(WORK ITEM) Beginning with the first line of the entries below, quote each line until you reach and include the line with "13.8 | -1.60 |".

(INFORMATION PROVIDED)
################

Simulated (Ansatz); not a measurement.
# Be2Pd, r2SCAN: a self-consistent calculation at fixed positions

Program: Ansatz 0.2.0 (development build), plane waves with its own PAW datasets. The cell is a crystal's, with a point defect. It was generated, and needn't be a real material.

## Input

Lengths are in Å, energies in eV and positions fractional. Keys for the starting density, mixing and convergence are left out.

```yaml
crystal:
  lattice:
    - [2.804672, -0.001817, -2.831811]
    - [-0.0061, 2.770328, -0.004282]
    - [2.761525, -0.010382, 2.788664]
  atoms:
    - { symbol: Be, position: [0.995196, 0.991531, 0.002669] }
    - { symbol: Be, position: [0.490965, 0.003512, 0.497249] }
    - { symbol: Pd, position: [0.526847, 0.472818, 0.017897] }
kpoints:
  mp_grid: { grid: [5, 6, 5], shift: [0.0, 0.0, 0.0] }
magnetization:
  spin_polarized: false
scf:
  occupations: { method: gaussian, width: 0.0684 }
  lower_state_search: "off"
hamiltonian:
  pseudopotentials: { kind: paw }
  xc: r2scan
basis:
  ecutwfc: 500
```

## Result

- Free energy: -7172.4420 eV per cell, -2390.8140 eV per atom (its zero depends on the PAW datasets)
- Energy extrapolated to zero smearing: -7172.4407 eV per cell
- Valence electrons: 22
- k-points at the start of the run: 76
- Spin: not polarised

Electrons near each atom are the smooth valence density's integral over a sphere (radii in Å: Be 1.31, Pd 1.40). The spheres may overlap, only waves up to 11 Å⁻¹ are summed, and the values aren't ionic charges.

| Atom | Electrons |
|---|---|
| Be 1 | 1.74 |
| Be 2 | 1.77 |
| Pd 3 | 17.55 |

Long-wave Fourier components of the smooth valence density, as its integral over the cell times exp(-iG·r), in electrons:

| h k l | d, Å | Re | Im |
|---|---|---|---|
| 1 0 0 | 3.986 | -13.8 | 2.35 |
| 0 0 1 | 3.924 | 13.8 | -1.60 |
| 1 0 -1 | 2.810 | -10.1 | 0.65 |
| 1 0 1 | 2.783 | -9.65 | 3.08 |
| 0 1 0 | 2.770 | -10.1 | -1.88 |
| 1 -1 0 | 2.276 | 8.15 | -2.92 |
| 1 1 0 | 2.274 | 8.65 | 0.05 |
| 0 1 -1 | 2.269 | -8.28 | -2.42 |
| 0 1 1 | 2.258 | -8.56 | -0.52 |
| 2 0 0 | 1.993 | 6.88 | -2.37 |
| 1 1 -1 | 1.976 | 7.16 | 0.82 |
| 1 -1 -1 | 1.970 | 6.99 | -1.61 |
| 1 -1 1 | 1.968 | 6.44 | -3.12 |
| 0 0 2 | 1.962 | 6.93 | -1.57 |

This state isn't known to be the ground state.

################

(YOUR SOLUTION)
Simulated (Ansatz); not a measurement.
# Be2Pd, r2SCAN: a self-consistent calculation at fixed positions

Program: Ansatz 0.2.0 (development build), plane waves with its own PAW datasets. The cell is a crystal's, with a point defect. It was generated, and needn't be a real material.

## Input

Lengths are in Å, energies in eV and positions fractional. Keys for the starting density, mixing and convergence are left out.

```yaml
crystal:
  lattice:
    - [2.804672, -0.001817, -2.831811]
    - [-0.0061, 2.770328, -0.004282]
    - [2.761525, -0.010382, 2.788664]
  atoms:
    - { symbol: Be, position: [0.995196, 0.991531, 0.002669] }
    - { symbol: Be, position: [0.490965, 0.003512, 0.497249] }
    - { symbol: Pd, position: [0.526847, 0.472818, 0.017897] }
kpoints:
  mp_grid: { grid: [5, 6, 5], shift: [0.0, 0.0, 0.0] }
magnetization:
  spin_polarized: false
scf:
  occupations: { method: gaussian, width: 0.0684 }
  lower_state_search: "off"
hamiltonian:
  pseudopotentials: { kind: paw }
  xc: r2scan
basis:
  ecutwfc: 500
```

## Result

- Free energy: -7172.4420 eV per cell, -2390.8140 eV per atom (its zero depends on the PAW datasets)
- Energy extrapolated to zero smearing: -7172.4407 eV per cell
- Valence electrons: 22
- k-points at the start of the run: 76
- Spin: not polarised

Electrons near each atom are the smooth valence density's integral over a sphere (radii in Å: Be 1.31, Pd 1.40). The spheres may overlap, only waves up to 11 Å⁻¹ are summed, and the values aren't ionic charges.

| Atom | Electrons |
|---|---|
| Be 1 | 1.74 |
| Be 2 | 1.77 |
| Pd 3 | 17.55 |

Long-wave Fourier components of the smooth valence density, as its integral over the cell times exp(-iG·r), in electrons:

| h k l | d, Å | Re | Im |
|---|---|---|---|
| 1 0 0 | 3.986 | -13.8 | 2.35 |
| 0 0 1 | 3.924 | 13.8 | -1.60 |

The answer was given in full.